§ **Task item**
Copy all the records exactly; the complete set is the expected result.

§ **Source material**
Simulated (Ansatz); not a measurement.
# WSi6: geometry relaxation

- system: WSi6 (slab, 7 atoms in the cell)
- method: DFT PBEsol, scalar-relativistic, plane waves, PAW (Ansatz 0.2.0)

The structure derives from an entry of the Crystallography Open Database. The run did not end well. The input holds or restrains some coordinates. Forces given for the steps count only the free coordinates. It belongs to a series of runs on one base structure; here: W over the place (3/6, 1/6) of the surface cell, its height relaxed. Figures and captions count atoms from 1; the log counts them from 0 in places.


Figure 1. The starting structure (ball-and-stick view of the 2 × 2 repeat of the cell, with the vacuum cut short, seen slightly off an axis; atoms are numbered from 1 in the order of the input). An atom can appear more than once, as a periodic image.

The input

§ **Exercise result**
Simulated (Ansatz); not a measurement.
# WSi6: geometry relaxation

- system: WSi6 (slab, 7 atoms in the cell)
- method: DFT PBEsol, scalar-relativistic, plane waves, PAW (Ansatz 0.2.0)

The structure derives from an entry of the Crystallography Open Database. The run did not end well. The input holds or restrains some coordinates. Forces given for the steps count only the free coordinates. It belongs to a series of runs on one base structure; here: W over the place (3/6, 1/6) of the surface cell, its height relaxed. Figures and captions count atoms from 1; the log counts them from 0 in places.


Figure 1. The starting structure (ball-and-stick view of the 2 × 2 repeat of the cell, with the vacuum cut short, seen slightly off an axis; atoms are numbered from 1 in the order of the input). An atom can appear more than once, as a periodic image.

The input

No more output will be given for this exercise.